--------------------

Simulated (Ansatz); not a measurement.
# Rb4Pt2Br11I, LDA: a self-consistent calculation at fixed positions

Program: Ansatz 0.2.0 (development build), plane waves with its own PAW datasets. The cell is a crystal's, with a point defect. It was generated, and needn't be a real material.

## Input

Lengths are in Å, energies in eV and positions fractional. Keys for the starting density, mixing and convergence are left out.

--------------------

■ WORK REQUEST ■
Would you output all the records above exactly as written?

■ ANSWER AREA ■
Simulated (Ansatz); not a measurement.
# Rb4Pt2Br11I, LDA: a self-consistent calculation at fixed positions

Program: Ansatz 0.2.0 (development build), plane waves with its own PAW datasets. The cell is a crystal's, with a point defect. It was generated, and needn't be a real material.

## Input

Lengths are in Å, energies in eV and positions fractional. Keys for the starting density, mixing and convergence are left out.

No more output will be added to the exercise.